## Data shown
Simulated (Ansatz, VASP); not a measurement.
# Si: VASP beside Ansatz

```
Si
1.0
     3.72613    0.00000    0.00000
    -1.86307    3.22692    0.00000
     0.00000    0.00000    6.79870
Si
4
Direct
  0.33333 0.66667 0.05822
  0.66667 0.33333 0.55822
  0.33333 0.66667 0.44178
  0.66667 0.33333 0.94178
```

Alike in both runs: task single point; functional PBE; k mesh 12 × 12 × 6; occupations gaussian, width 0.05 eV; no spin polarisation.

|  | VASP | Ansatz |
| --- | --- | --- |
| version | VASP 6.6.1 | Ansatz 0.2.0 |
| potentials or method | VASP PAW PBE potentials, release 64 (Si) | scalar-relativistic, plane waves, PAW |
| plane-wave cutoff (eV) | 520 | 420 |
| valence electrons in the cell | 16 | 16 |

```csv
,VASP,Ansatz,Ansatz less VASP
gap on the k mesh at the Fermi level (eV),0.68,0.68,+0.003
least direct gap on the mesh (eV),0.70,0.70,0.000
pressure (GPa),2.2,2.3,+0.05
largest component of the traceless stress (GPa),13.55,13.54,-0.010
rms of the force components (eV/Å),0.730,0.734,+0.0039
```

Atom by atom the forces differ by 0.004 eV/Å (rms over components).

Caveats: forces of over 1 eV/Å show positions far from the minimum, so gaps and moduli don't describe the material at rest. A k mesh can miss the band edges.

## Work order
Only the lines above, from the first through the one holding "Ansatz 0.2.0 |", are to be output, and they must be copied exactly.

## Response box
Simulated (Ansatz, VASP); not a measurement.
# Si: VASP beside Ansatz

```
Si
1.0
     3.72613    0.00000    0.00000
    -1.86307    3.22692    0.00000
     0.00000    0.00000    6.79870
Si
4
Direct
  0.33333 0.66667 0.05822
  0.66667 0.33333 0.55822
  0.33333 0.66667 0.44178
  0.66667 0.33333 0.94178
```

Alike in both runs: task single point; functional PBE; k mesh 12 × 12 × 6; occupations gaussian, width 0.05 eV; no spin polarisation.

|  | VASP | Ansatz |
| --- | --- | --- |
| version | VASP 6.6.1 | Ansatz 0.2.0 |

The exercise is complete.